TASK ITEM
Write out each entry, exactly the way it appears.

DATA
-*-*-

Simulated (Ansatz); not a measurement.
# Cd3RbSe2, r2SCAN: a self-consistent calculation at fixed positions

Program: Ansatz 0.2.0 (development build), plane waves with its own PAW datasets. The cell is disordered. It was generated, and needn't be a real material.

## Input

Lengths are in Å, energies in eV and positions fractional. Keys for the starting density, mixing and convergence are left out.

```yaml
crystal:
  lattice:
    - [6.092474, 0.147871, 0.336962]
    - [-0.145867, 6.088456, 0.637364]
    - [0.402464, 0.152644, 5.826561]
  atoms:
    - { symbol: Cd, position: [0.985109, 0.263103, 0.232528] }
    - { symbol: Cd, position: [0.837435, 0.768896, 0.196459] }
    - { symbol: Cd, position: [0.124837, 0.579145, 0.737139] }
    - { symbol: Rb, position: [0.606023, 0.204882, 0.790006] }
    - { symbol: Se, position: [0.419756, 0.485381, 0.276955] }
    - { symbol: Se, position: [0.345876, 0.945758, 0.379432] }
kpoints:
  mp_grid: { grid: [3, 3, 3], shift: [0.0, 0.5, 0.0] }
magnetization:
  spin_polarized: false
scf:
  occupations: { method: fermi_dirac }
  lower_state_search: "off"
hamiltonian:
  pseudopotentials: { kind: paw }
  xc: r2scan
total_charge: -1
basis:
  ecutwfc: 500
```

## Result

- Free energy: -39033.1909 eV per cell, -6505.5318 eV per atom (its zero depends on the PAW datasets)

-*-*-

TASK ANSWER
Simulated (Ansatz); not a measurement.
# Cd3RbSe2, r2SCAN: a self-consistent calculation at fixed positions

Program: Ansatz 0.2.0 (development build), plane waves with its own PAW datasets. The cell is disordered. It was generated, and needn't be a real material.

## Input

Lengths are in Å, energies in eV and positions fractional. Keys for the starting density, mixing and convergence are left out.

```yaml
crystal:
  lattice:
    - [6.092474, 0.147871, 0.336962]
    - [-0.145867, 6.088456, 0.637364]
    - [0.402464, 0.152644, 5.826561]
  atoms:
    - { symbol: Cd, position: [0.985109, 0.263103, 0.232528] }
    - { symbol: Cd, position: [0.837435, 0.768896, 0.196459] }
    - { symbol: Cd, position: [0.124837, 0.579145, 0.737139] }
    - { symbol: Rb, position: [0.606023, 0.204882, 0.790006] }
    - { symbol: Se, position: [0.419756, 0.485381, 0.276955] }
    - { symbol: Se, position: [0.345876, 0.945758, 0.379432] }
kpoints:
  mp_grid: { grid: [3, 3, 3], shift: [0.0, 0.5, 0.0] }
magnetization:
  spin_polarized: false
scf:
  occupations: { method: fermi_dirac }
  lower_state_search: "off"
hamiltonian:
  pseudopotentials: { kind: paw }
  xc: r2scan
total_charge: -1
basis:
  ecutwfc: 500
```

## Result

- Free energy: -39033.1909 eV per cell, -6505.5318 eV per atom (its zero depends on the PAW datasets)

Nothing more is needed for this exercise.